§ **Activity**:
Print the data that follows exactly as it stands, from its first line through the line containing "SrGaGeH: energy along a strain", and stop there.

┄┄┄┄┄┄

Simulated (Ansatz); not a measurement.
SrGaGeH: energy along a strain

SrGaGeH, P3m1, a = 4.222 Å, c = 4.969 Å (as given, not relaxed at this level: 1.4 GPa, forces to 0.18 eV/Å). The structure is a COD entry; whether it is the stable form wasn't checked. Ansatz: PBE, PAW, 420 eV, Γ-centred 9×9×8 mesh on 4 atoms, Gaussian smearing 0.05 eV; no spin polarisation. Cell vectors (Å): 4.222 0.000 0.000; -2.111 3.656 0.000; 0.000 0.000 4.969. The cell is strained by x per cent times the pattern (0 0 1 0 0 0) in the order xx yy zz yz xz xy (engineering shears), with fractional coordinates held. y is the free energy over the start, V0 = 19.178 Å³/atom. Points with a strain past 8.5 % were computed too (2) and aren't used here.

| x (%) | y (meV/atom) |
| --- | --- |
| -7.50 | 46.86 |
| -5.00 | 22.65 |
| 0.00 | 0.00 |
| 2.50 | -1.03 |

┄┄┄┄┄┄

§ **Worked solution**:
Simulated (Ansatz); not a measurement.
SrGaGeH: energy along a strain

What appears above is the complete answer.